**BRIEF**. Each entry below needs to be reproduced exactly as given.

• • • • • • •

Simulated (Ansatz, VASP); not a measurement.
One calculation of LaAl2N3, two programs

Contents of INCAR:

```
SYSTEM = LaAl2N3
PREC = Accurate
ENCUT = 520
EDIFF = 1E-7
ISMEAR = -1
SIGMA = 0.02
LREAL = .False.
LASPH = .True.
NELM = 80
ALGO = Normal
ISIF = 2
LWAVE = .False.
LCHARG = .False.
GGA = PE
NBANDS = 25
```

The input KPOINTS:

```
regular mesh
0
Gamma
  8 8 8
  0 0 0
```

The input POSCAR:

• • • • • • •

**EXERCISE ANSWER**.
Simulated (Ansatz, VASP); not a measurement.
One calculation of LaAl2N3, two programs

Contents of INCAR:

```
SYSTEM = LaAl2N3
PREC = Accurate
ENCUT = 520
EDIFF = 1E-7
ISMEAR = -1
SIGMA = 0.02
LREAL = .False.
LASPH = .True.
NELM = 80
ALGO = Normal
ISIF = 2
LWAVE = .False.
LCHARG = .False.
GGA = PE
NBANDS = 25
```

The input KPOINTS:

```
regular mesh
0
Gamma
  8 8 8
  0 0 0
```

The input POSCAR:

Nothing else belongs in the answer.